- Exercise -
Look through the material below. Return exactly the lines from the one with "Question: Some entries" through the one with "- +6, conduction edge, HSE06 (eV): 5.10", both included.

- Recorded information -
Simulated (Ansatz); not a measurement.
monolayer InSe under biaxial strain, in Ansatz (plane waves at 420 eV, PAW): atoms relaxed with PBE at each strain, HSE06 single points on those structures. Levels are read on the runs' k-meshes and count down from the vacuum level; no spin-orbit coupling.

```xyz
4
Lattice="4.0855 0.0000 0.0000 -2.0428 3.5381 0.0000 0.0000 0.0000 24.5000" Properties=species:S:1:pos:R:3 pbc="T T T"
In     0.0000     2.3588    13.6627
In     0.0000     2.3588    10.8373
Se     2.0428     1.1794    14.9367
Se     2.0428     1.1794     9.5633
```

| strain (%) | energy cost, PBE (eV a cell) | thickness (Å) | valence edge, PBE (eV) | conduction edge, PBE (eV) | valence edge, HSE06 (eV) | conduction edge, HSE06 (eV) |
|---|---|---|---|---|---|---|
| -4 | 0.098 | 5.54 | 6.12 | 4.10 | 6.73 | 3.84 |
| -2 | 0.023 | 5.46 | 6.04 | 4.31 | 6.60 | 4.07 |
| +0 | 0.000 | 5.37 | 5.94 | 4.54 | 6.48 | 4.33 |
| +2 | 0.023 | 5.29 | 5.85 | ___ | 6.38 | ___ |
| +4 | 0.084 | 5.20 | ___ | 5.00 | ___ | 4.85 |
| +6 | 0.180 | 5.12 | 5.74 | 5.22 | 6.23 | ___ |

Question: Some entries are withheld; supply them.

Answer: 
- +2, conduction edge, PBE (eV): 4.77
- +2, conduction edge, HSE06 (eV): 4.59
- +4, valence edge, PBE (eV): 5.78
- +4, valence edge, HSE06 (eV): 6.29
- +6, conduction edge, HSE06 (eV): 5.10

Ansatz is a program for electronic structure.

- Answer box -
Question: Some entries are withheld; supply them.

Answer: 
- +2, conduction edge, PBE (eV): 4.77
- +2, conduction edge, HSE06 (eV): 4.59
- +4, valence edge, PBE (eV): 5.78
- +4, valence edge, HSE06 (eV): 6.29
- +6, conduction edge, HSE06 (eV): 5.10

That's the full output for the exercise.